Please restate each entry that follows word for word.

Top of Study material

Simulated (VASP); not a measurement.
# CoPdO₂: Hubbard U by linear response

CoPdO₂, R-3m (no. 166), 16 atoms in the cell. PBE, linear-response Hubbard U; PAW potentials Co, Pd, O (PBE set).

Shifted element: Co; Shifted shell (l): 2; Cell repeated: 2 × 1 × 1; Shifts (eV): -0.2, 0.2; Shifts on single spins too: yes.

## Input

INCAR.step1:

Bottom of Study material

- **Written solution**:
Simulated (VASP); not a measurement.
# CoPdO₂: Hubbard U by linear response

CoPdO₂, R-3m (no. 166), 16 atoms in the cell. PBE, linear-response Hubbard U; PAW potentials Co, Pd, O (PBE set).

Shifted element: Co; Shifted shell (l): 2; Cell repeated: 2 × 1 × 1; Shifts (eV): -0.2, 0.2; Shifts on single spins too: yes.

## Input

INCAR.step1:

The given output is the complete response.